• [ENTRIES PROVIDED]
___

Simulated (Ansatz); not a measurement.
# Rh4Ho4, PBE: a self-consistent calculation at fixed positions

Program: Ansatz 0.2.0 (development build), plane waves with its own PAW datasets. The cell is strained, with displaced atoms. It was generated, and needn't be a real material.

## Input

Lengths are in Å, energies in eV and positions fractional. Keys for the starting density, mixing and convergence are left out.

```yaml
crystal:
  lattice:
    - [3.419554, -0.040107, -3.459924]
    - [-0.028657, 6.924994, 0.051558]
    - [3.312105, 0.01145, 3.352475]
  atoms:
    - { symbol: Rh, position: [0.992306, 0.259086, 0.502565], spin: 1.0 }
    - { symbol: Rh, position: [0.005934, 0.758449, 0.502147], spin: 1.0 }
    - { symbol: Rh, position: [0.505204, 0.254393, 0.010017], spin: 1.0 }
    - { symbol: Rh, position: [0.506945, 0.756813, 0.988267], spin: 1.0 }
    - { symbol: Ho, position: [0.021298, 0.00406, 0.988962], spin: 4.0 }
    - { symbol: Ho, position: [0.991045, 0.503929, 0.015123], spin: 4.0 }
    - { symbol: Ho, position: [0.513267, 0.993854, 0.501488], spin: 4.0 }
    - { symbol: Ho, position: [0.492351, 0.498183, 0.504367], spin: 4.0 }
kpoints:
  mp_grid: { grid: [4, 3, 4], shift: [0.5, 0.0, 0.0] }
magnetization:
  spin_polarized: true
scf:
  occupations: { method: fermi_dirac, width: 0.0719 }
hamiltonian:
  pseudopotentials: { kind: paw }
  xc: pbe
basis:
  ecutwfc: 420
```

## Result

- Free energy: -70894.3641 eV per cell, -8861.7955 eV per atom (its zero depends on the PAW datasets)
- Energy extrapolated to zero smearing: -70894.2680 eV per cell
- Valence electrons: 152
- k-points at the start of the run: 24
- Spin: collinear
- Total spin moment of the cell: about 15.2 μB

___

• [WORK REQUEST]
Give back exactly the lines from the first line of the records through the line holding "- Spin: collinear", including both of those lines and leaving out all others.

• [RESULT]
Simulated (Ansatz); not a measurement.
# Rh4Ho4, PBE: a self-consistent calculation at fixed positions

Program: Ansatz 0.2.0 (development build), plane waves with its own PAW datasets. The cell is strained, with displaced atoms. It was generated, and needn't be a real material.

## Input

Lengths are in Å, energies in eV and positions fractional. Keys for the starting density, mixing and convergence are left out.

```yaml
crystal:
  lattice:
    - [3.419554, -0.040107, -3.459924]
    - [-0.028657, 6.924994, 0.051558]
    - [3.312105, 0.01145, 3.352475]
  atoms:
    - { symbol: Rh, position: [0.992306, 0.259086, 0.502565], spin: 1.0 }
    - { symbol: Rh, position: [0.005934, 0.758449, 0.502147], spin: 1.0 }
    - { symbol: Rh, position: [0.505204, 0.254393, 0.010017], spin: 1.0 }
    - { symbol: Rh, position: [0.506945, 0.756813, 0.988267], spin: 1.0 }
    - { symbol: Ho, position: [0.021298, 0.00406, 0.988962], spin: 4.0 }
    - { symbol: Ho, position: [0.991045, 0.503929, 0.015123], spin: 4.0 }
    - { symbol: Ho, position: [0.513267, 0.993854, 0.501488], spin: 4.0 }
    - { symbol: Ho, position: [0.492351, 0.498183, 0.504367], spin: 4.0 }
kpoints:
  mp_grid: { grid: [4, 3, 4], shift: [0.5, 0.0, 0.0] }
magnetization:
  spin_polarized: true
scf:
  occupations: { method: fermi_dirac, width: 0.0719 }
hamiltonian:
  pseudopotentials: { kind: paw }
  xc: pbe
basis:
  ecutwfc: 420
```

## Result

- Free energy: -70894.3641 eV per cell, -8861.7955 eV per atom (its zero depends on the PAW datasets)
- Energy extrapolated to zero smearing: -70894.2680 eV per cell
- Valence electrons: 152
- k-points at the start of the run: 24
- Spin: collinear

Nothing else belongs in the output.